--- START ---

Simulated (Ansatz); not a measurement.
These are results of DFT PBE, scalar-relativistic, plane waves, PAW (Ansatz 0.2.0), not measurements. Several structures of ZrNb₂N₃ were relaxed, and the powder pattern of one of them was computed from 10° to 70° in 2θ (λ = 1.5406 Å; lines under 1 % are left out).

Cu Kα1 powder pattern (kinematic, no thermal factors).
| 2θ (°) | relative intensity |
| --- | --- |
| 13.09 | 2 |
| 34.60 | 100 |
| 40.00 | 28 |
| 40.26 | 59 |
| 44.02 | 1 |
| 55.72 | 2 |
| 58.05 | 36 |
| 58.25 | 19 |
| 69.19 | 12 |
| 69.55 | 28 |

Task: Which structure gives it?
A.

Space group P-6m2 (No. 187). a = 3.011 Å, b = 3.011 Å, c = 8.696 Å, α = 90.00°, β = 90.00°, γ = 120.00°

--- END ---

§ Work item
Retype exactly, and only, the lines above from the one where "These are results" occurs up to and including the one where "13.09 | 2 |" occurs.

§ Written reply
These are results of DFT PBE, scalar-relativistic, plane waves, PAW (Ansatz 0.2.0), not measurements. Several structures of ZrNb₂N₃ were relaxed, and the powder pattern of one of them was computed from 10° to 70° in 2θ (λ = 1.5406 Å; lines under 1 % are left out).

Cu Kα1 powder pattern (kinematic, no thermal factors).
| 2θ (°) | relative intensity |
| --- | --- |
| 13.09 | 2 |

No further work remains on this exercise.